◆ **WORK REQUEST**
Output the whole listing again, exactly as it reads.

────────────────

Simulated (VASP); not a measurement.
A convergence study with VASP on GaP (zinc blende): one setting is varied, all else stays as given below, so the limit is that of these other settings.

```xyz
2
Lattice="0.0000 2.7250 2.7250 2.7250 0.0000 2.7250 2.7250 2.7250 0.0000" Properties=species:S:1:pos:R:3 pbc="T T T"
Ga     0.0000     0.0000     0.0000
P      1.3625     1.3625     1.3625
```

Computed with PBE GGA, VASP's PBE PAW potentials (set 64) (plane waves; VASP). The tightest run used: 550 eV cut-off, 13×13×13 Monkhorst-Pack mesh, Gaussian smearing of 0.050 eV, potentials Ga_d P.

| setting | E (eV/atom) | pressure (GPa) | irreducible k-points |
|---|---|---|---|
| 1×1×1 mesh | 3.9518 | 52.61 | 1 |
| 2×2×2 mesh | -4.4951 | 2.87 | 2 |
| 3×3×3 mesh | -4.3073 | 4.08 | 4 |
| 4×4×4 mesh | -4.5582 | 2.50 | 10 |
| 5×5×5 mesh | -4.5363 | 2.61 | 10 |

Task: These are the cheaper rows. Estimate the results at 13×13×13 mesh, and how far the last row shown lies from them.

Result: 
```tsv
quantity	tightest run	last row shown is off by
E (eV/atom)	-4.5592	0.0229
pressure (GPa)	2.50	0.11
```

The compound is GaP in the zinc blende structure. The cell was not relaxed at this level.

────────────────

◆ **TASK ANSWER**
Simulated (VASP); not a measurement.
A convergence study with VASP on GaP (zinc blende): one setting is varied, all else stays as given below, so the limit is that of these other settings.

```xyz
2
Lattice="0.0000 2.7250 2.7250 2.7250 0.0000 2.7250 2.7250 2.7250 0.0000" Properties=species:S:1:pos:R:3 pbc="T T T"
Ga     0.0000     0.0000     0.0000
P      1.3625     1.3625     1.3625
```

Computed with PBE GGA, VASP's PBE PAW potentials (set 64) (plane waves; VASP). The tightest run used: 550 eV cut-off, 13×13×13 Monkhorst-Pack mesh, Gaussian smearing of 0.050 eV, potentials Ga_d P.

| setting | E (eV/atom) | pressure (GPa) | irreducible k-points |
|---|---|---|---|
| 1×1×1 mesh | 3.9518 | 52.61 | 1 |
| 2×2×2 mesh | -4.4951 | 2.87 | 2 |
| 3×3×3 mesh | -4.3073 | 4.08 | 4 |
| 4×4×4 mesh | -4.5582 | 2.50 | 10 |
| 5×5×5 mesh | -4.5363 | 2.61 | 10 |

Task: These are the cheaper rows. Estimate the results at 13×13×13 mesh, and how far the last row shown lies from them.

Result: 
```tsv
quantity	tightest run	last row shown is off by
E (eV/atom)	-4.5592	0.0229
pressure (GPa)	2.50	0.11
```

The compound is GaP in the zinc blende structure. The cell was not relaxed at this level.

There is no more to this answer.